=== WORK INSTRUCTION ===
Give the data again in full, exactly as written below.

* * * * * * * * *

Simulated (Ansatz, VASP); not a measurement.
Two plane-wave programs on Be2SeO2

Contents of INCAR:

* * * * * * * * *

=== EXERCISE SOLUTION ===
Simulated (Ansatz, VASP); not a measurement.
Two plane-wave programs on Be2SeO2

Contents of INCAR:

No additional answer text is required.